►

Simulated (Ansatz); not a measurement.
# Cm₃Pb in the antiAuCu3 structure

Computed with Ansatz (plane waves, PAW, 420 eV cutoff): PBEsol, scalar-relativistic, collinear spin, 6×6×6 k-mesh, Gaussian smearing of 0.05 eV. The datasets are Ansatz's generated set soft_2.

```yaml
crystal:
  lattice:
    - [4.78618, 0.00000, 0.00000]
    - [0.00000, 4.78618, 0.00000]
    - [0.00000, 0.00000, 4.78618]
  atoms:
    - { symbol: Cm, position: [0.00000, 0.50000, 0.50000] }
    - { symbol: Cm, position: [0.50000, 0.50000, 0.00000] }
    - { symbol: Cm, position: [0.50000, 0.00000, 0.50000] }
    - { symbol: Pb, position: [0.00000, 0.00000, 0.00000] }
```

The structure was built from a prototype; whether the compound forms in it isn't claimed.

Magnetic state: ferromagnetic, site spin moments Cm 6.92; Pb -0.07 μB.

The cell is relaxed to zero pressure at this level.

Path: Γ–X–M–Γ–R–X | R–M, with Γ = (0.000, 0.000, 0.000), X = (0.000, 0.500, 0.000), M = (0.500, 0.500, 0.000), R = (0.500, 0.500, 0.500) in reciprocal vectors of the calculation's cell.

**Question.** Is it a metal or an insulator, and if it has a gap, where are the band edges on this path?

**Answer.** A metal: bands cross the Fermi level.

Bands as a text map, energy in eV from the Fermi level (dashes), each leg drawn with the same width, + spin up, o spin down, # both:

◄

> WORK INSTRUCTION: Reproduce verbatim only the segment of the listing bounded by the line containing "Magnetic state: ferromagnetic, site" and the line containing "Path: Γ–X–M–Γ–R–X |", with both boundary lines included.

> PROBLEM SOLUTION:
Magnetic state: ferromagnetic, site spin moments Cm 6.92; Pb -0.07 μB.

The cell is relaxed to zero pressure at this level.

Path: Γ–X–M–Γ–R–X | R–M, with Γ = (0.000, 0.000, 0.000), X = (0.000, 0.500, 0.000), M = (0.500, 0.500, 0.000), R = (0.500, 0.500, 0.500) in reciprocal vectors of the calculation's cell.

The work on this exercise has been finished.